ACTIVITY:
Reproduce every entry word for word.

DATASET EXTRACT:
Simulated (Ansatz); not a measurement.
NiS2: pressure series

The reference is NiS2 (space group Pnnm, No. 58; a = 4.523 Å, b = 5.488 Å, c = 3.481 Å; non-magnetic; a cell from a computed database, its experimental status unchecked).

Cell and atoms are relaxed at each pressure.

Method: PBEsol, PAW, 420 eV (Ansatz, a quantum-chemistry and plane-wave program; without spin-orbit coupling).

EXERCISE OUTPUT:
Simulated (Ansatz); not a measurement.
NiS2: pressure series

The reference is NiS2 (space group Pnnm, No. 58; a = 4.523 Å, b = 5.488 Å, c = 3.481 Å; non-magnetic; a cell from a computed database, its experimental status unchecked).

Cell and atoms are relaxed at each pressure.

Method: PBEsol, PAW, 420 eV (Ansatz, a quantum-chemistry and plane-wave program; without spin-orbit coupling).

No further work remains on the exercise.